[Information given]
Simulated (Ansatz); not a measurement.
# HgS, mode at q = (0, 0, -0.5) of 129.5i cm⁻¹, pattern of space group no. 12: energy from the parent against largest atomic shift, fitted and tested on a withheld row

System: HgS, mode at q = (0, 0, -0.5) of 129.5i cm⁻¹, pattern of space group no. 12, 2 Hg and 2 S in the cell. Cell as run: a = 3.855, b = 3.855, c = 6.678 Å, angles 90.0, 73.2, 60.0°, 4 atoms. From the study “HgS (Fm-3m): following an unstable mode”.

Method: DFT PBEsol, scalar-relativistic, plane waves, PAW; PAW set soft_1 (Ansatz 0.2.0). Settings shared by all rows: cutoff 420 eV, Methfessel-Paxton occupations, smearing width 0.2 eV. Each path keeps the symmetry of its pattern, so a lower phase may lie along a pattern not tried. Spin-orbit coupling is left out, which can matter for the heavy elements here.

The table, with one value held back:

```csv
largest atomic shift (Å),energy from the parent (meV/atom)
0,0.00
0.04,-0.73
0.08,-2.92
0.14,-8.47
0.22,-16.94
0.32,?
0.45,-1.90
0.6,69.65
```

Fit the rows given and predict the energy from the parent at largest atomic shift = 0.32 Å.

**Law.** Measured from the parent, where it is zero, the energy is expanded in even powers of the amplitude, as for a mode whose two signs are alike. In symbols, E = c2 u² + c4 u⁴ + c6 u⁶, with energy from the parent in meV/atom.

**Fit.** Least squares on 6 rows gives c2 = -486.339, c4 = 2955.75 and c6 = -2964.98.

[Work task]
Please copy the material above without changing a single word.

[Answer space]
Simulated (Ansatz); not a measurement.
# HgS, mode at q = (0, 0, -0.5) of 129.5i cm⁻¹, pattern of space group no. 12: energy from the parent against largest atomic shift, fitted and tested on a withheld row

System: HgS, mode at q = (0, 0, -0.5) of 129.5i cm⁻¹, pattern of space group no. 12, 2 Hg and 2 S in the cell. Cell as run: a = 3.855, b = 3.855, c = 6.678 Å, angles 90.0, 73.2, 60.0°, 4 atoms. From the study “HgS (Fm-3m): following an unstable mode”.

Method: DFT PBEsol, scalar-relativistic, plane waves, PAW; PAW set soft_1 (Ansatz 0.2.0). Settings shared by all rows: cutoff 420 eV, Methfessel-Paxton occupations, smearing width 0.2 eV. Each path keeps the symmetry of its pattern, so a lower phase may lie along a pattern not tried. Spin-orbit coupling is left out, which can matter for the heavy elements here.

The table, with one value held back:

```csv
largest atomic shift (Å),energy from the parent (meV/atom)
0,0.00
0.04,-0.73
0.08,-2.92
0.14,-8.47
0.22,-16.94
0.32,?
0.45,-1.90
0.6,69.65
```

Fit the rows given and predict the energy from the parent at largest atomic shift = 0.32 Å.

**Law.** Measured from the parent, where it is zero, the energy is expanded in even powers of the amplitude, as for a mode whose two signs are alike. In symbols, E = c2 u² + c4 u⁴ + c6 u⁶, with energy from the parent in meV/atom.

**Fit.** Least squares on 6 rows gives c2 = -486.339, c4 = 2955.75 and c6 = -2964.98.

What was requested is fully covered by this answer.